ASSIGNMENT:
From the entries below, copy exactly the lines from the one that contains "the electronic character." through the one that contains "with spin–orbit coupling.", both included, and only those.

◆ ◆ ◆ ◆

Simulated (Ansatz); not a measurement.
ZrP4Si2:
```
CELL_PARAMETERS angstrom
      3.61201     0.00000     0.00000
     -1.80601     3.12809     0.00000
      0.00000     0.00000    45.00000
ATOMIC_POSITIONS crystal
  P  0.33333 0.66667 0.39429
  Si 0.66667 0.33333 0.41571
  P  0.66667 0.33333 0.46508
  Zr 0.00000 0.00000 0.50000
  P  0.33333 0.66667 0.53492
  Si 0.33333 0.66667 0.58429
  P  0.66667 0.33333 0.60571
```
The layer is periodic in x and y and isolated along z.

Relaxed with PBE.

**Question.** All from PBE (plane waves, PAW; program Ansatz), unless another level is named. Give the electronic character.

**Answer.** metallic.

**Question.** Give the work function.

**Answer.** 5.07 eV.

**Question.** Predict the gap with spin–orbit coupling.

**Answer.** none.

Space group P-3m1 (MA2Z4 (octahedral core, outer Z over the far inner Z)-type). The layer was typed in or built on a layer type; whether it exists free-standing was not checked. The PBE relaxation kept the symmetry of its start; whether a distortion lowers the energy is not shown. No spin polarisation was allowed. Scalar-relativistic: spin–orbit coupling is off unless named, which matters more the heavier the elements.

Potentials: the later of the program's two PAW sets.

◆ ◆ ◆ ◆

REPLY:
**Question.** All from PBE (plane waves, PAW; program Ansatz), unless another level is named. Give the electronic character.

**Answer.** metallic.

**Question.** Give the work function.

**Answer.** 5.07 eV.

**Question.** Predict the gap with spin–orbit coupling.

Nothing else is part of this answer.